* _WORK REQUEST_: Output each line of the data word for word, from the first through the line that holds "0.00 | 2.47 | 2.47 |", and leave off whatever follows.

-------- RECORD EXCERPTS
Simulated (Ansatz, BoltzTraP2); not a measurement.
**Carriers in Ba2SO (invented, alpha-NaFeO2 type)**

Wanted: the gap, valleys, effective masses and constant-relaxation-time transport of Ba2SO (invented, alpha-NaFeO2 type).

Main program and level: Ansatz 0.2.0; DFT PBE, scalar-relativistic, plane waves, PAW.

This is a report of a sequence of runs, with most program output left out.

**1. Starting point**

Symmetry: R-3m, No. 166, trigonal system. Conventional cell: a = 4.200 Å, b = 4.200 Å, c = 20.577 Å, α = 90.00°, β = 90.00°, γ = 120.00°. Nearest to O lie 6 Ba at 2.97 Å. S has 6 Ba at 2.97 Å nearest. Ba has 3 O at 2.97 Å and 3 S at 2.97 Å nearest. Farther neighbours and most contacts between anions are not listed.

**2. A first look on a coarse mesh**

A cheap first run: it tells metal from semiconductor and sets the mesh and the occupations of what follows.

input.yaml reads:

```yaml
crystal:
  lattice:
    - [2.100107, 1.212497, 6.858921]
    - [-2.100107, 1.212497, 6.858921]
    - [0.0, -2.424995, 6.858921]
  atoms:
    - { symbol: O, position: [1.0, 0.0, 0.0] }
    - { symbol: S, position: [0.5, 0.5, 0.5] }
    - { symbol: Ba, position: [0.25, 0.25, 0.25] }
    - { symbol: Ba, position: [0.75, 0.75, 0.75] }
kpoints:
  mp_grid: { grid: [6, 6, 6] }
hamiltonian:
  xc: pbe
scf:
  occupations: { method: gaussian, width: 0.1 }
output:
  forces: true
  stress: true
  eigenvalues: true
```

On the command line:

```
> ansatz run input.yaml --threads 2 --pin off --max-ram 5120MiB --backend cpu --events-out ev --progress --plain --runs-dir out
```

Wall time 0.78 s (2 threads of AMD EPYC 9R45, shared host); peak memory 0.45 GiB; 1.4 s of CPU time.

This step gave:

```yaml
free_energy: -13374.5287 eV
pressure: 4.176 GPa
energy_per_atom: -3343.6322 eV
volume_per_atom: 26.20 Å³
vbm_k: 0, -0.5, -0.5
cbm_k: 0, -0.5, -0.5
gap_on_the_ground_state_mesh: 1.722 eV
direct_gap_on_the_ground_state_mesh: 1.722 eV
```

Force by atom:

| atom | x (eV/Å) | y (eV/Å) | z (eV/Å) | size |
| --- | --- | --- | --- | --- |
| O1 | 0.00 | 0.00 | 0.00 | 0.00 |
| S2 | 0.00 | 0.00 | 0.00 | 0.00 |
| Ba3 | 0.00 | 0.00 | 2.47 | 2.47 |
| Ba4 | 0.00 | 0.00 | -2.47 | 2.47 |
----------------

* _EXERCISE RESPONSE_:
Simulated (Ansatz, BoltzTraP2); not a measurement.
**Carriers in Ba2SO (invented, alpha-NaFeO2 type)**

Wanted: the gap, valleys, effective masses and constant-relaxation-time transport of Ba2SO (invented, alpha-NaFeO2 type).

Main program and level: Ansatz 0.2.0; DFT PBE, scalar-relativistic, plane waves, PAW.

This is a report of a sequence of runs, with most program output left out.

**1. Starting point**

Symmetry: R-3m, No. 166, trigonal system. Conventional cell: a = 4.200 Å, b = 4.200 Å, c = 20.577 Å, α = 90.00°, β = 90.00°, γ = 120.00°. Nearest to O lie 6 Ba at 2.97 Å. S has 6 Ba at 2.97 Å nearest. Ba has 3 O at 2.97 Å and 3 S at 2.97 Å nearest. Farther neighbours and most contacts between anions are not listed.

**2. A first look on a coarse mesh**

A cheap first run: it tells metal from semiconductor and sets the mesh and the occupations of what follows.

input.yaml reads:

```yaml
crystal:
  lattice:
    - [2.100107, 1.212497, 6.858921]
    - [-2.100107, 1.212497, 6.858921]
    - [0.0, -2.424995, 6.858921]
  atoms:
    - { symbol: O, position: [1.0, 0.0, 0.0] }
    - { symbol: S, position: [0.5, 0.5, 0.5] }
    - { symbol: Ba, position: [0.25, 0.25, 0.25] }
    - { symbol: Ba, position: [0.75, 0.75, 0.75] }
kpoints:
  mp_grid: { grid: [6, 6, 6] }
hamiltonian:
  xc: pbe
scf:
  occupations: { method: gaussian, width: 0.1 }
output:
  forces: true
  stress: true
  eigenvalues: true
```

On the command line:

```
> ansatz run input.yaml --threads 2 --pin off --max-ram 5120MiB --backend cpu --events-out ev --progress --plain --runs-dir out
```

Wall time 0.78 s (2 threads of AMD EPYC 9R45, shared host); peak memory 0.45 GiB; 1.4 s of CPU time.

This step gave:

```yaml
free_energy: -13374.5287 eV
pressure: 4.176 GPa
energy_per_atom: -3343.6322 eV
volume_per_atom: 26.20 Å³
vbm_k: 0, -0.5, -0.5
cbm_k: 0, -0.5, -0.5
gap_on_the_ground_state_mesh: 1.722 eV
direct_gap_on_the_ground_state_mesh: 1.722 eV
```

Force by atom:

| atom | x (eV/Å) | y (eV/Å) | z (eV/Å) | size |
| --- | --- | --- | --- | --- |
| O1 | 0.00 | 0.00 | 0.00 | 0.00 |
| S2 | 0.00 | 0.00 | 0.00 | 0.00 |
| Ba3 | 0.00 | 0.00 | 2.47 | 2.47 |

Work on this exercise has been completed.